§ Provided data:
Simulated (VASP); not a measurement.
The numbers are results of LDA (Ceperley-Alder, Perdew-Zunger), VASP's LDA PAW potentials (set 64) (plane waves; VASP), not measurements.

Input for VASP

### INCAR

§ Task item:
Give the data back in full, matching it character for character.

§ Response box:
Simulated (VASP); not a measurement.
The numbers are results of LDA (Ceperley-Alder, Perdew-Zunger), VASP's LDA PAW potentials (set 64) (plane waves; VASP), not measurements.

Input for VASP

### INCAR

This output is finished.